* Brief *
Could you retype all of the entries below word for word?

**** Entries shown ****

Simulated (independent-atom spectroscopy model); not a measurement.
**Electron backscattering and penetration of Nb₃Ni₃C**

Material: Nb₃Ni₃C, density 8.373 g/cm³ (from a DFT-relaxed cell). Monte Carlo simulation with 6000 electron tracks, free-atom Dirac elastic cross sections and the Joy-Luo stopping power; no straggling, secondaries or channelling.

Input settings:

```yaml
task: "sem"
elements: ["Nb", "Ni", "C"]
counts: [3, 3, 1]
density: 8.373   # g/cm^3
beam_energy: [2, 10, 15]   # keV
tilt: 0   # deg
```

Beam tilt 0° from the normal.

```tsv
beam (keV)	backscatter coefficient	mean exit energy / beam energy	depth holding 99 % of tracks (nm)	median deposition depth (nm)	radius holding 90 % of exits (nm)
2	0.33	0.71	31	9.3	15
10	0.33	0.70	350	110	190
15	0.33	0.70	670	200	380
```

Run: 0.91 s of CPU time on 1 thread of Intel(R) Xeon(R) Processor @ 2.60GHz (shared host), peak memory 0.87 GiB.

****

* Exercise response *
Simulated (independent-atom spectroscopy model); not a measurement.
**Electron backscattering and penetration of Nb₃Ni₃C**

Material: Nb₃Ni₃C, density 8.373 g/cm³ (from a DFT-relaxed cell). Monte Carlo simulation with 6000 electron tracks, free-atom Dirac elastic cross sections and the Joy-Luo stopping power; no straggling, secondaries or channelling.

Input settings:

```yaml
task: "sem"
elements: ["Nb", "Ni", "C"]
counts: [3, 3, 1]
density: 8.373   # g/cm^3
beam_energy: [2, 10, 15]   # keV
tilt: 0   # deg
```

Beam tilt 0° from the normal.

```tsv
beam (keV)	backscatter coefficient	mean exit energy / beam energy	depth holding 99 % of tracks (nm)	median deposition depth (nm)	radius holding 90 % of exits (nm)
2	0.33	0.71	31	9.3	15
10	0.33	0.70	350	110	190
15	0.33	0.70	670	200	380
```

Run: 0.91 s of CPU time on 1 thread of Intel(R) Xeon(R) Processor @ 2.60GHz (shared host), peak memory 0.87 GiB.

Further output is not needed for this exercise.